_Assignment_.
The lines to reproduce run from the first one below to the line containing "-221 J/K at 2548 K.", both included. Reproduce them exactly and nothing else.

_Provided records_.
╔══
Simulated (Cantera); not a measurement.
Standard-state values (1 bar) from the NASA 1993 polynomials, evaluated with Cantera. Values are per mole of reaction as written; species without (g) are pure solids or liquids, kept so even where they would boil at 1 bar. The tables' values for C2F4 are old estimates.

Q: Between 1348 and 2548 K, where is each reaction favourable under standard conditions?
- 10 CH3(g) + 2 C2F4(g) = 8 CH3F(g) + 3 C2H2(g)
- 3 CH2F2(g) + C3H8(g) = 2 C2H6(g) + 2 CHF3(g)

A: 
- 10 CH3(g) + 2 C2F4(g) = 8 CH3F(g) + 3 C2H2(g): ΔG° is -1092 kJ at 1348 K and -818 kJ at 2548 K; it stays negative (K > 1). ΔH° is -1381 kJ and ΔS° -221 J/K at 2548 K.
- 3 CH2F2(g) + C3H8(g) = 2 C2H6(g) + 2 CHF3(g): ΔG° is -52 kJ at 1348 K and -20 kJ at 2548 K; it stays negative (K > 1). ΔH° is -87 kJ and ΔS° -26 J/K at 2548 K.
╚══

_Answer space_.
Simulated (Cantera); not a measurement.
Standard-state values (1 bar) from the NASA 1993 polynomials, evaluated with Cantera. Values are per mole of reaction as written; species without (g) are pure solids or liquids, kept so even where they would boil at 1 bar. The tables' values for C2F4 are old estimates.

Q: Between 1348 and 2548 K, where is each reaction favourable under standard conditions?
- 10 CH3(g) + 2 C2F4(g) = 8 CH3F(g) + 3 C2H2(g)
- 3 CH2F2(g) + C3H8(g) = 2 C2H6(g) + 2 CHF3(g)

A: 
- 10 CH3(g) + 2 C2F4(g) = 8 CH3F(g) + 3 C2H2(g): ΔG° is -1092 kJ at 1348 K and -818 kJ at 2548 K; it stays negative (K > 1). ΔH° is -1381 kJ and ΔS° -221 J/K at 2548 K.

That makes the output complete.